-- TASK ITEM --
Every line below between the one holding "occupations | Fermi–Dirac |" and the one holding "A: A. The equilibrium", inclusive, should be copied exactly, and no other line.

^^^^^^^^
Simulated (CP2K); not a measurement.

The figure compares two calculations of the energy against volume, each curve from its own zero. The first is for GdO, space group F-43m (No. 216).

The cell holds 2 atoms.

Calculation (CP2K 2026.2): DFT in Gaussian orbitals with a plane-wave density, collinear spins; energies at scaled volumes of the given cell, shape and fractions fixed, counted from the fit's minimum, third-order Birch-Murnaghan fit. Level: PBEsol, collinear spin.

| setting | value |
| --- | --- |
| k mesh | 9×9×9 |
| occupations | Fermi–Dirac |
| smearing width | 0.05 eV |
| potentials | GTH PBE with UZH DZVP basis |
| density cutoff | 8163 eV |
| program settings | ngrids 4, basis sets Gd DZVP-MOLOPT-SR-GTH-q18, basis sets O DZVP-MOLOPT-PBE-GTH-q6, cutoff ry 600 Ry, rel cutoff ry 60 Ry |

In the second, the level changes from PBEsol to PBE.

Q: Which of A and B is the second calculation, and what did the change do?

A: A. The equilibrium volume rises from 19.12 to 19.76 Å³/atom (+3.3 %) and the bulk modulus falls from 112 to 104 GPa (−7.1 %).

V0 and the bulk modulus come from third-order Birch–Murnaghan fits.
^^^^^^^^

-- ANSWER SECTION --
| occupations | Fermi–Dirac |
| smearing width | 0.05 eV |
| potentials | GTH PBE with UZH DZVP basis |
| density cutoff | 8163 eV |
| program settings | ngrids 4, basis sets Gd DZVP-MOLOPT-SR-GTH-q18, basis sets O DZVP-MOLOPT-PBE-GTH-q6, cutoff ry 600 Ry, rel cutoff ry 60 Ry |

In the second, the level changes from PBEsol to PBE.

Q: Which of A and B is the second calculation, and what did the change do?

A: A. The equilibrium volume rises from 19.12 to 19.76 Å³/atom (+3.3 %) and the bulk modulus falls from 112 to 104 GPa (−7.1 %).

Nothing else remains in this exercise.